• ACTIVITY
Lines outside the range are not wanted. Give again exactly the lines between the line holding "The numbers are" and the line holding "Held fixed: cell", inclusive, from the listing below.

━━━━━━━━━━
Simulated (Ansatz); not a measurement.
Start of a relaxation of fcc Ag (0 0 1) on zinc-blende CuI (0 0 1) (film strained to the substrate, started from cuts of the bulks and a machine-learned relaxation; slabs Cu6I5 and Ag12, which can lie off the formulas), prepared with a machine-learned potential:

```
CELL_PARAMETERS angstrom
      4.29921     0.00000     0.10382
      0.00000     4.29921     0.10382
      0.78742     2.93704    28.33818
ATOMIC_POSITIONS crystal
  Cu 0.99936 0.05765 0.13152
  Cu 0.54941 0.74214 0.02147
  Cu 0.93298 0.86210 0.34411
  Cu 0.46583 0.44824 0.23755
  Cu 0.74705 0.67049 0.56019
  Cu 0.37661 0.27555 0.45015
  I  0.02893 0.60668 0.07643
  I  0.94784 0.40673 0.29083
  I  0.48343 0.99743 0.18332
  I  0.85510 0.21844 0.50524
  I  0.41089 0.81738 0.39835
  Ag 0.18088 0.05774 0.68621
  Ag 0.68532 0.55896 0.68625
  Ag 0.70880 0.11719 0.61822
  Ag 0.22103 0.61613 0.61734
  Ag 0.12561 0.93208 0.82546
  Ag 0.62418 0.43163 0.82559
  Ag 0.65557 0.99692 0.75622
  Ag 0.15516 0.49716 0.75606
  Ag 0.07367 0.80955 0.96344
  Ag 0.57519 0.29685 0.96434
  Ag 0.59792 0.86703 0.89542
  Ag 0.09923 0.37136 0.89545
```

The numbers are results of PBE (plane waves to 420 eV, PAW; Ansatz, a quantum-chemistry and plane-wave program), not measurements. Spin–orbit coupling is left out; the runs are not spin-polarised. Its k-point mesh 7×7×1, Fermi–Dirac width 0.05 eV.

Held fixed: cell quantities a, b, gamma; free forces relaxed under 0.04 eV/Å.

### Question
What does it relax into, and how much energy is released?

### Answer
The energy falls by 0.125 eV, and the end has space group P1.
━━━━━━━━━━

• REPLY
The numbers are results of PBE (plane waves to 420 eV, PAW; Ansatz, a quantum-chemistry and plane-wave program), not measurements. Spin–orbit coupling is left out; the runs are not spin-polarised. Its k-point mesh 7×7×1, Fermi–Dirac width 0.05 eV.

Held fixed: cell quantities a, b, gamma; free forces relaxed under 0.04 eV/Å.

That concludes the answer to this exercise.